* WORK REQUEST: Reply with every entry, repeated exactly as given.

* INFORMATION PROVIDED:
──────

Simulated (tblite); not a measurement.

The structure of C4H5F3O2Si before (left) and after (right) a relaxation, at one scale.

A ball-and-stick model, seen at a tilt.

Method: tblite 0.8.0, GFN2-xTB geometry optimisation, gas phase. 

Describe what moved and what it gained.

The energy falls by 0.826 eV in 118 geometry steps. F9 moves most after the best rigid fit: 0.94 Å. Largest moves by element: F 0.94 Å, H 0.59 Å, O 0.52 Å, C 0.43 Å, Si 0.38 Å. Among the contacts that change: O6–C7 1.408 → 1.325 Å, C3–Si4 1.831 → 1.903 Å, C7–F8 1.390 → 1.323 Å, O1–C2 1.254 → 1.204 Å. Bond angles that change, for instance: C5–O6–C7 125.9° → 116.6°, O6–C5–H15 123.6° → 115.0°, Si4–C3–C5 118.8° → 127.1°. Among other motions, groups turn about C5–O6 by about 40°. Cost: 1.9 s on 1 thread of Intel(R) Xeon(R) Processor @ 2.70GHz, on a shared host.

──────

* EXERCISE OUTPUT:
Simulated (tblite); not a measurement.

The structure of C4H5F3O2Si before (left) and after (right) a relaxation, at one scale.

A ball-and-stick model, seen at a tilt.

Method: tblite 0.8.0, GFN2-xTB geometry optimisation, gas phase. 

Describe what moved and what it gained.

The energy falls by 0.826 eV in 118 geometry steps. F9 moves most after the best rigid fit: 0.94 Å. Largest moves by element: F 0.94 Å, H 0.59 Å, O 0.52 Å, C 0.43 Å, Si 0.38 Å. Among the contacts that change: O6–C7 1.408 → 1.325 Å, C3–Si4 1.831 → 1.903 Å, C7–F8 1.390 → 1.323 Å, O1–C2 1.254 → 1.204 Å. Bond angles that change, for instance: C5–O6–C7 125.9° → 116.6°, O6–C5–H15 123.6° → 115.0°, Si4–C3–C5 118.8° → 127.1°. Among other motions, groups turn about C5–O6 by about 40°. Cost: 1.9 s on 1 thread of Intel(R) Xeon(R) Processor @ 2.70GHz, on a shared host.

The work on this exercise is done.